*** Begin section ***

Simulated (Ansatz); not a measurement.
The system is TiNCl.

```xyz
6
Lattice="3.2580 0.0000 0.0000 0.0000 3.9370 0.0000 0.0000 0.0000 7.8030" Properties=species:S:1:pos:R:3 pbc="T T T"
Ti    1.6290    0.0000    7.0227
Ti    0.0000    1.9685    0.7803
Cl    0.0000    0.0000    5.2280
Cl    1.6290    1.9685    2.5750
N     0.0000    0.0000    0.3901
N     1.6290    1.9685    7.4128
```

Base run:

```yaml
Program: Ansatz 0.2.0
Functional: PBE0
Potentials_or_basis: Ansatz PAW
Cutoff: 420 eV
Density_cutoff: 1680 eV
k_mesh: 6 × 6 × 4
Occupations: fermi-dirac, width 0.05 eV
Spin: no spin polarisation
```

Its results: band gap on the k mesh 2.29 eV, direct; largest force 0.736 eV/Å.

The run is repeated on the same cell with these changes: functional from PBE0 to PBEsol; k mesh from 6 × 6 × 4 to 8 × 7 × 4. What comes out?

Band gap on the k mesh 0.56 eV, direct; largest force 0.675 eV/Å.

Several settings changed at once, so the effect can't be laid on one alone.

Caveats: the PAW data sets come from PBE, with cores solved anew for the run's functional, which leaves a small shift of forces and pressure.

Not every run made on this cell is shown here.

*** End section ***

Assigned task: Your reply must contain exactly the lines from the first line of the data through the line holding "Caveats: the PAW", and nothing more.

Task output:
Simulated (Ansatz); not a measurement.
The system is TiNCl.

```xyz
6
Lattice="3.2580 0.0000 0.0000 0.0000 3.9370 0.0000 0.0000 0.0000 7.8030" Properties=species:S:1:pos:R:3 pbc="T T T"
Ti    1.6290    0.0000    7.0227
Ti    0.0000    1.9685    0.7803
Cl    0.0000    0.0000    5.2280
Cl    1.6290    1.9685    2.5750
N     0.0000    0.0000    0.3901
N     1.6290    1.9685    7.4128
```

Base run:

```yaml
Program: Ansatz 0.2.0
Functional: PBE0
Potentials_or_basis: Ansatz PAW
Cutoff: 420 eV
Density_cutoff: 1680 eV
k_mesh: 6 × 6 × 4
Occupations: fermi-dirac, width 0.05 eV
Spin: no spin polarisation
```

Its results: band gap on the k mesh 2.29 eV, direct; largest force 0.736 eV/Å.

The run is repeated on the same cell with these changes: functional from PBE0 to PBEsol; k mesh from 6 × 6 × 4 to 8 × 7 × 4. What comes out?

Band gap on the k mesh 0.56 eV, direct; largest force 0.675 eV/Å.

Several settings changed at once, so the effect can't be laid on one alone.

Caveats: the PAW data sets come from PBE, with cores solved anew for the run's functional, which leaves a small shift of forces and pressure.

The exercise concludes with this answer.